→ WORK ORDER
Write out again each line of the material below, unchanged, from the first one to the line that holds "The saved state".

→ DATASET EXCERPTS
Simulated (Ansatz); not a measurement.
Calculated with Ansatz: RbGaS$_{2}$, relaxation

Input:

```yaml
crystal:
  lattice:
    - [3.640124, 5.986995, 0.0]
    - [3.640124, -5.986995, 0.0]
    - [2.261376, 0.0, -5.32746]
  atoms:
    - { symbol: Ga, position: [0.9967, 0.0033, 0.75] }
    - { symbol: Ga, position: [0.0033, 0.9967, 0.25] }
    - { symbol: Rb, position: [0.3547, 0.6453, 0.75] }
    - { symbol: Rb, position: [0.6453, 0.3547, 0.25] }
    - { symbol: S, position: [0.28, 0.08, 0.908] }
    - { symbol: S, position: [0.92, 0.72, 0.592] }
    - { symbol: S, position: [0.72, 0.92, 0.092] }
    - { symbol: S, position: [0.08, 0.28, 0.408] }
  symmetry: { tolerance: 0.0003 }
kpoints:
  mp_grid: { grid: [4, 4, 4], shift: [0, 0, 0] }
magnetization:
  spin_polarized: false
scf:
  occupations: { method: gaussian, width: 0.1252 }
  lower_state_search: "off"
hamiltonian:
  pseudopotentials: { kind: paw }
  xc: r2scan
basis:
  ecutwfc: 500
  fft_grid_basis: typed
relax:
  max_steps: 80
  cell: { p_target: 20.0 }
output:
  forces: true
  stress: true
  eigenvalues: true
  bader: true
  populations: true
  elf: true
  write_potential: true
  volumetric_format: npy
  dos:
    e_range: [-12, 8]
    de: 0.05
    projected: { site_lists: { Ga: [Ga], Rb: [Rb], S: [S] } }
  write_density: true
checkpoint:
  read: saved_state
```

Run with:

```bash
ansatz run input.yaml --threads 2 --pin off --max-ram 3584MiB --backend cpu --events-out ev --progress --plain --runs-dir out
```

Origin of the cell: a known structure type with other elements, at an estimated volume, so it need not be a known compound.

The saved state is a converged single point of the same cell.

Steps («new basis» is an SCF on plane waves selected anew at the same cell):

→ EXERCISE RESULT
Simulated (Ansatz); not a measurement.
Calculated with Ansatz: RbGaS$_{2}$, relaxation

Input:

```yaml
crystal:
  lattice:
    - [3.640124, 5.986995, 0.0]
    - [3.640124, -5.986995, 0.0]
    - [2.261376, 0.0, -5.32746]
  atoms:
    - { symbol: Ga, position: [0.9967, 0.0033, 0.75] }
    - { symbol: Ga, position: [0.0033, 0.9967, 0.25] }
    - { symbol: Rb, position: [0.3547, 0.6453, 0.75] }
    - { symbol: Rb, position: [0.6453, 0.3547, 0.25] }
    - { symbol: S, position: [0.28, 0.08, 0.908] }
    - { symbol: S, position: [0.92, 0.72, 0.592] }
    - { symbol: S, position: [0.72, 0.92, 0.092] }
    - { symbol: S, position: [0.08, 0.28, 0.408] }
  symmetry: { tolerance: 0.0003 }
kpoints:
  mp_grid: { grid: [4, 4, 4], shift: [0, 0, 0] }
magnetization:
  spin_polarized: false
scf:
  occupations: { method: gaussian, width: 0.1252 }
  lower_state_search: "off"
hamiltonian:
  pseudopotentials: { kind: paw }
  xc: r2scan
basis:
  ecutwfc: 500
  fft_grid_basis: typed
relax:
  max_steps: 80
  cell: { p_target: 20.0 }
output:
  forces: true
  stress: true
  eigenvalues: true
  bader: true
  populations: true
  elf: true
  write_potential: true
  volumetric_format: npy
  dos:
    e_range: [-12, 8]
    de: 0.05
    projected: { site_lists: { Ga: [Ga], Rb: [Rb], S: [S] } }
  write_density: true
checkpoint:
  read: saved_state
```

Run with:

```bash
ansatz run input.yaml --threads 2 --pin off --max-ram 3584MiB --backend cpu --events-out ev --progress --plain --runs-dir out
```

Origin of the cell: a known structure type with other elements, at an estimated volume, so it need not be a known compound.

The saved state is a converged single point of the same cell.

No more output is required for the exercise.